*** Input data ***

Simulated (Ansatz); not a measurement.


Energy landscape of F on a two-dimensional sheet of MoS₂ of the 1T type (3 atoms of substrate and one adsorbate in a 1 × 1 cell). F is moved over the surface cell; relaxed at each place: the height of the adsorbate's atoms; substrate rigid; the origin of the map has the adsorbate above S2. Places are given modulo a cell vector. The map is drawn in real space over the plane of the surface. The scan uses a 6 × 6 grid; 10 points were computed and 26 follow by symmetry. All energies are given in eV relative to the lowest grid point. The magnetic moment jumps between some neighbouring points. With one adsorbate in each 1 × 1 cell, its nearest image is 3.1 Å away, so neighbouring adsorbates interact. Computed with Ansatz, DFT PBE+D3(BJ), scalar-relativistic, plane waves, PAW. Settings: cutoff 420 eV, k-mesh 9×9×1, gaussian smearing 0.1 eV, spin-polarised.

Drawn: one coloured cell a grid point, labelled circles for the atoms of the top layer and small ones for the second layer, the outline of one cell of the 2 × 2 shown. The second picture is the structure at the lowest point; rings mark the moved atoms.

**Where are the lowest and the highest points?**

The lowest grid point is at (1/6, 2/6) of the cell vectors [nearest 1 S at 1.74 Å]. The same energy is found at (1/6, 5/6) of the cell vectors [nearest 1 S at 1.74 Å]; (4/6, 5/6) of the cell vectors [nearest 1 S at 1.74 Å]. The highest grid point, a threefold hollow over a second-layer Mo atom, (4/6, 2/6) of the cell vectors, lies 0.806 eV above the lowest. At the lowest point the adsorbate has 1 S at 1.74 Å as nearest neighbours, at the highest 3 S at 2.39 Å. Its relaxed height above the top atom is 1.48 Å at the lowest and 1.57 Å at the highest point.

*** End of Input data ***

→ Required action: In full and without deviation, reproduce the entries above.

→ Response box:
Simulated (Ansatz); not a measurement.


Energy landscape of F on a two-dimensional sheet of MoS₂ of the 1T type (3 atoms of substrate and one adsorbate in a 1 × 1 cell). F is moved over the surface cell; relaxed at each place: the height of the adsorbate's atoms; substrate rigid; the origin of the map has the adsorbate above S2. Places are given modulo a cell vector. The map is drawn in real space over the plane of the surface. The scan uses a 6 × 6 grid; 10 points were computed and 26 follow by symmetry. All energies are given in eV relative to the lowest grid point. The magnetic moment jumps between some neighbouring points. With one adsorbate in each 1 × 1 cell, its nearest image is 3.1 Å away, so neighbouring adsorbates interact. Computed with Ansatz, DFT PBE+D3(BJ), scalar-relativistic, plane waves, PAW. Settings: cutoff 420 eV, k-mesh 9×9×1, gaussian smearing 0.1 eV, spin-polarised.

Drawn: one coloured cell a grid point, labelled circles for the atoms of the top layer and small ones for the second layer, the outline of one cell of the 2 × 2 shown. The second picture is the structure at the lowest point; rings mark the moved atoms.

**Where are the lowest and the highest points?**

The lowest grid point is at (1/6, 2/6) of the cell vectors [nearest 1 S at 1.74 Å]. The same energy is found at (1/6, 5/6) of the cell vectors [nearest 1 S at 1.74 Å]; (4/6, 5/6) of the cell vectors [nearest 1 S at 1.74 Å]. The highest grid point, a threefold hollow over a second-layer Mo atom, (4/6, 2/6) of the cell vectors, lies 0.806 eV above the lowest. At the lowest point the adsorbate has 1 S at 1.74 Å as nearest neighbours, at the highest 3 S at 2.39 Å. Its relaxed height above the top atom is 1.48 Å at the lowest and 1.57 Å at the highest point.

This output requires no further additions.